## Source information
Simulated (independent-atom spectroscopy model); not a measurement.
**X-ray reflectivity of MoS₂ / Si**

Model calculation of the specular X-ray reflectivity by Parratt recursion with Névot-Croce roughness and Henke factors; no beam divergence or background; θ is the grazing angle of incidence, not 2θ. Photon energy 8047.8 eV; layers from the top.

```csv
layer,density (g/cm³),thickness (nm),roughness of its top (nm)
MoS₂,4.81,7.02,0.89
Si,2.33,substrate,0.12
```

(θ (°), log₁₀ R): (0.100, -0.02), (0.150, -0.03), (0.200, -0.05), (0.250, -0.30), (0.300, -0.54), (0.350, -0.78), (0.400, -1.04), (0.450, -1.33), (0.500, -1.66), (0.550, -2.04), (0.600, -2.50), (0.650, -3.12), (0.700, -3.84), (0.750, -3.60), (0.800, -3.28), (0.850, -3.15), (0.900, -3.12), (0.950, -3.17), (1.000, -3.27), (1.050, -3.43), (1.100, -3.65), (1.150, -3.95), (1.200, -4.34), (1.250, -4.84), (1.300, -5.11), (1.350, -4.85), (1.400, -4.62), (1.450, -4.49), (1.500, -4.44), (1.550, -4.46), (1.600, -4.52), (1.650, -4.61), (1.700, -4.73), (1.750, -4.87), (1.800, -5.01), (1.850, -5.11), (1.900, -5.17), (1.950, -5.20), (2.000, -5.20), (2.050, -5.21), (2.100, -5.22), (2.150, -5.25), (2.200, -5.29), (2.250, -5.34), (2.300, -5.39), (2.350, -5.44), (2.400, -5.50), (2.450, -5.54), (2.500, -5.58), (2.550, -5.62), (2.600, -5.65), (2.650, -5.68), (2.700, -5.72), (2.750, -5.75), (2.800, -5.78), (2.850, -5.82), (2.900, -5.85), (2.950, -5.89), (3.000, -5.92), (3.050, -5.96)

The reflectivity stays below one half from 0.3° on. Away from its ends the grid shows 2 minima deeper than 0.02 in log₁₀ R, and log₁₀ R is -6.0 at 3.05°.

## Required action
Take the lines above from the first through the one containing "(θ (°), log₁₀" and reproduce them exactly; include nothing else.

## Response area
Simulated (independent-atom spectroscopy model); not a measurement.
**X-ray reflectivity of MoS₂ / Si**

Model calculation of the specular X-ray reflectivity by Parratt recursion with Névot-Croce roughness and Henke factors; no beam divergence or background; θ is the grazing angle of incidence, not 2θ. Photon energy 8047.8 eV; layers from the top.

```csv
layer,density (g/cm³),thickness (nm),roughness of its top (nm)
MoS₂,4.81,7.02,0.89
Si,2.33,substrate,0.12
```

(θ (°), log₁₀ R): (0.100, -0.02), (0.150, -0.03), (0.200, -0.05), (0.250, -0.30), (0.300, -0.54), (0.350, -0.78), (0.400, -1.04), (0.450, -1.33), (0.500, -1.66), (0.550, -2.04), (0.600, -2.50), (0.650, -3.12), (0.700, -3.84), (0.750, -3.60), (0.800, -3.28), (0.850, -3.15), (0.900, -3.12), (0.950, -3.17), (1.000, -3.27), (1.050, -3.43), (1.100, -3.65), (1.150, -3.95), (1.200, -4.34), (1.250, -4.84), (1.300, -5.11), (1.350, -4.85), (1.400, -4.62), (1.450, -4.49), (1.500, -4.44), (1.550, -4.46), (1.600, -4.52), (1.650, -4.61), (1.700, -4.73), (1.750, -4.87), (1.800, -5.01), (1.850, -5.11), (1.900, -5.17), (1.950, -5.20), (2.000, -5.20), (2.050, -5.21), (2.100, -5.22), (2.150, -5.25), (2.200, -5.29), (2.250, -5.34), (2.300, -5.39), (2.350, -5.44), (2.400, -5.50), (2.450, -5.54), (2.500, -5.58), (2.550, -5.62), (2.600, -5.65), (2.650, -5.68), (2.700, -5.72), (2.750, -5.75), (2.800, -5.78), (2.850, -5.82), (2.900, -5.85), (2.950, -5.89), (3.000, -5.92), (3.050, -5.96)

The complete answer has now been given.